Work item:
Return the lines below exactly, from the first one through the line that has "# AlP: |S| of". Leave out everything after it.

Dataset content:
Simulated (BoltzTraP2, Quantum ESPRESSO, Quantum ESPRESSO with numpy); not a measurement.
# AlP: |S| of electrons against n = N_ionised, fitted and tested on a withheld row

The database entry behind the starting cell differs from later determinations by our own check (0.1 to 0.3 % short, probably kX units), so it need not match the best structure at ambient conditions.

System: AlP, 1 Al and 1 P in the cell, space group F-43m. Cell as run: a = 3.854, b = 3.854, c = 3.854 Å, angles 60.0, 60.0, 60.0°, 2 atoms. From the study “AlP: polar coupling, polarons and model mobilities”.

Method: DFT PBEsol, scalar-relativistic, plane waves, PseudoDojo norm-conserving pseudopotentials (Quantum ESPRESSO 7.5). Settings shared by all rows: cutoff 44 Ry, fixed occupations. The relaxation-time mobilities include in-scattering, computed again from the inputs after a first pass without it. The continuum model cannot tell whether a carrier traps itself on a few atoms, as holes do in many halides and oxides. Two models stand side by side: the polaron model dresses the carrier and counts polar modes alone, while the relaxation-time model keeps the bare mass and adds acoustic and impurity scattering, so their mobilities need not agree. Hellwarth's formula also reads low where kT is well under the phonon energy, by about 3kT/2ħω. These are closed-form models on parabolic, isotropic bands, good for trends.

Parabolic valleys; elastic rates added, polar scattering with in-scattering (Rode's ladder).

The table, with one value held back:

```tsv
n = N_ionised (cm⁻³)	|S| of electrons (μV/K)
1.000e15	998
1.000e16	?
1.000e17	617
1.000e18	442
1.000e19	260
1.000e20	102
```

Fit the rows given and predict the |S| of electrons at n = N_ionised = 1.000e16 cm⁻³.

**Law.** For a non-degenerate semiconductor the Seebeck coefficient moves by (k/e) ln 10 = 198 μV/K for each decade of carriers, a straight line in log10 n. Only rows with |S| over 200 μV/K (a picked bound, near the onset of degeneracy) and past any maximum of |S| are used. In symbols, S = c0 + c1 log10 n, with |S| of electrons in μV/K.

Task solution:
Simulated (BoltzTraP2, Quantum ESPRESSO, Quantum ESPRESSO with numpy); not a measurement.
# AlP: |S| of electrons against n = N_ionised, fitted and tested on a withheld row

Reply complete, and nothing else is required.